Information provided below:

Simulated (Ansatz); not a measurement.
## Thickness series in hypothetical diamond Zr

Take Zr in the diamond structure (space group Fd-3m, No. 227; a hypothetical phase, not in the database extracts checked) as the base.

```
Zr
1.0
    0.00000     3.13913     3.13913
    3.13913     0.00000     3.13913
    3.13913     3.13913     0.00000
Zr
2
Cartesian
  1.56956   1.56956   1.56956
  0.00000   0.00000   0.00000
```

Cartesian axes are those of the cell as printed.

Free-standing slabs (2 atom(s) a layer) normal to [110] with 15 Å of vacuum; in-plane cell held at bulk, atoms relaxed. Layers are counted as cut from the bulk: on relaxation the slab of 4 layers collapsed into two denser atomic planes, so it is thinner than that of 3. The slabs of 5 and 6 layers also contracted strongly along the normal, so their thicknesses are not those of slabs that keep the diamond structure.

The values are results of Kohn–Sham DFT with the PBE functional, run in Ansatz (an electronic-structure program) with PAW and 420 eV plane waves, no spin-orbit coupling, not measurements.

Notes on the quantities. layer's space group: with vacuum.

End of Information provided.

Assigned task: Make an exact copy of all the data.

Task response:
Simulated (Ansatz); not a measurement.
## Thickness series in hypothetical diamond Zr

Take Zr in the diamond structure (space group Fd-3m, No. 227; a hypothetical phase, not in the database extracts checked) as the base.

```
Zr
1.0
    0.00000     3.13913     3.13913
    3.13913     0.00000     3.13913
    3.13913     3.13913     0.00000
Zr
2
Cartesian
  1.56956   1.56956   1.56956
  0.00000   0.00000   0.00000
```

Cartesian axes are those of the cell as printed.

Free-standing slabs (2 atom(s) a layer) normal to [110] with 15 Å of vacuum; in-plane cell held at bulk, atoms relaxed. Layers are counted as cut from the bulk: on relaxation the slab of 4 layers collapsed into two denser atomic planes, so it is thinner than that of 3. The slabs of 5 and 6 layers also contracted strongly along the normal, so their thicknesses are not those of slabs that keep the diamond structure.

The values are results of Kohn–Sham DFT with the PBE functional, run in Ansatz (an electronic-structure program) with PAW and 420 eV plane waves, no spin-orbit coupling, not measurements.

Notes on the quantities. layer's space group: with vacuum.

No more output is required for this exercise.